_WORK REQUEST_:
Using the data below, output the first line and every line after it up to and including the line containing "## (3) Relaxation", exactly as written and with nothing added.

= = = = =
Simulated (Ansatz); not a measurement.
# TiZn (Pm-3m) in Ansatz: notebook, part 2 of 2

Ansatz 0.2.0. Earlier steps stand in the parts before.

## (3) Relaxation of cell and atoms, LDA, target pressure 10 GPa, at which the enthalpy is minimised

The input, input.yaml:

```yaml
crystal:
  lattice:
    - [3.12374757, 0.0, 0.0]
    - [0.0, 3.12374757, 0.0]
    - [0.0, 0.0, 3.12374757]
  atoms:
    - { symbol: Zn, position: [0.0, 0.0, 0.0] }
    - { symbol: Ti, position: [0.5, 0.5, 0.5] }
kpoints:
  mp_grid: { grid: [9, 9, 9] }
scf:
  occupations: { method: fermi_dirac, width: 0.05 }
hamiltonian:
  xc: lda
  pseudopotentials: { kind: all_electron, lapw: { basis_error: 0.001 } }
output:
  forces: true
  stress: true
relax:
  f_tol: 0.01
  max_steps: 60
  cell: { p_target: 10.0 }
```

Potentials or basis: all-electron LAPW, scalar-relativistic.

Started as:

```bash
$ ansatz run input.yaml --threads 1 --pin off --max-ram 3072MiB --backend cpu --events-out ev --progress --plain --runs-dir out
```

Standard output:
= = = = =

_RESULT_:
Simulated (Ansatz); not a measurement.
# TiZn (Pm-3m) in Ansatz: notebook, part 2 of 2

Ansatz 0.2.0. Earlier steps stand in the parts before.

## (3) Relaxation of cell and atoms, LDA, target pressure 10 GPa, at which the enthalpy is minimised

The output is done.